===== EXTRACTED MATERIAL =====

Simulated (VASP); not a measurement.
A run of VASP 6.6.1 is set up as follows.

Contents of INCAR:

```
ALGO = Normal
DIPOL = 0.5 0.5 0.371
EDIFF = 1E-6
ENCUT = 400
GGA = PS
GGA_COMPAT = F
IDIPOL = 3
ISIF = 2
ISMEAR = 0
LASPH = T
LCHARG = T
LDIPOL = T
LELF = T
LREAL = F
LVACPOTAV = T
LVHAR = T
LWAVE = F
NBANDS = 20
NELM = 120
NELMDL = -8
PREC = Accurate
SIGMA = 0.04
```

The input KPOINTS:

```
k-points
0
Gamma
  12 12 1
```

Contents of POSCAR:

=====

* REQUIRED ACTION
Set down every entry again, exactly as written.

* WRITTEN RESPONSE
Simulated (VASP); not a measurement.
A run of VASP 6.6.1 is set up as follows.

Contents of INCAR:

```
ALGO = Normal
DIPOL = 0.5 0.5 0.371
EDIFF = 1E-6
ENCUT = 400
GGA = PS
GGA_COMPAT = F
IDIPOL = 3
ISIF = 2
ISMEAR = 0
LASPH = T
LCHARG = T
LDIPOL = T
LELF = T
LREAL = F
LVACPOTAV = T
LVHAR = T
LWAVE = F
NBANDS = 20
NELM = 120
NELMDL = -8
PREC = Accurate
SIGMA = 0.04
```

The input KPOINTS:

```
k-points
0
Gamma
  12 12 1
```

Contents of POSCAR:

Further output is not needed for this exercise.